#### [WORK TASK]
From the first line to the last, repeat the data below exactly.

#### LISTED RECORDS
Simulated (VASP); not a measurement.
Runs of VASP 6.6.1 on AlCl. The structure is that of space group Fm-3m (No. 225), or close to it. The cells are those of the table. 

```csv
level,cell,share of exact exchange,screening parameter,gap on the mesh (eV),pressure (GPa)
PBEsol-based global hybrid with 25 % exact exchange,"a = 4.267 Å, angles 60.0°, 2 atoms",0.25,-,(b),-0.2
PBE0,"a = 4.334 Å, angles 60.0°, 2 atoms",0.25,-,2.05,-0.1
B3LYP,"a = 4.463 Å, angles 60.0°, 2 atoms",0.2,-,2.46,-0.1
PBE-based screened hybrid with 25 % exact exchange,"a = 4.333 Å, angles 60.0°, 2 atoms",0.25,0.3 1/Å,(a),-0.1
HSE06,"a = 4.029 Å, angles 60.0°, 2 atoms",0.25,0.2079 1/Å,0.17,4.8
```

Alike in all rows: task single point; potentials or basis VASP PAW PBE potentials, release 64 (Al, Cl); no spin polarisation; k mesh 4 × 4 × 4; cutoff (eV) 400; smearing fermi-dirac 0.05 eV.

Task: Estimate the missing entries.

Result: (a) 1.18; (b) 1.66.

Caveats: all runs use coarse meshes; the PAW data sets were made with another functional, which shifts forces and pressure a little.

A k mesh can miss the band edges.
########

#### [EXERCISE RESPONSE]
Simulated (VASP); not a measurement.
Runs of VASP 6.6.1 on AlCl. The structure is that of space group Fm-3m (No. 225), or close to it. The cells are those of the table. 

```csv
level,cell,share of exact exchange,screening parameter,gap on the mesh (eV),pressure (GPa)
PBEsol-based global hybrid with 25 % exact exchange,"a = 4.267 Å, angles 60.0°, 2 atoms",0.25,-,(b),-0.2
PBE0,"a = 4.334 Å, angles 60.0°, 2 atoms",0.25,-,2.05,-0.1
B3LYP,"a = 4.463 Å, angles 60.0°, 2 atoms",0.2,-,2.46,-0.1
PBE-based screened hybrid with 25 % exact exchange,"a = 4.333 Å, angles 60.0°, 2 atoms",0.25,0.3 1/Å,(a),-0.1
HSE06,"a = 4.029 Å, angles 60.0°, 2 atoms",0.25,0.2079 1/Å,0.17,4.8
```

Alike in all rows: task single point; potentials or basis VASP PAW PBE potentials, release 64 (Al, Cl); no spin polarisation; k mesh 4 × 4 × 4; cutoff (eV) 400; smearing fermi-dirac 0.05 eV.

Task: Estimate the missing entries.

Result: (a) 1.18; (b) 1.66.

Caveats: all runs use coarse meshes; the PAW data sets were made with another functional, which shifts forces and pressure a little.

A k mesh can miss the band edges.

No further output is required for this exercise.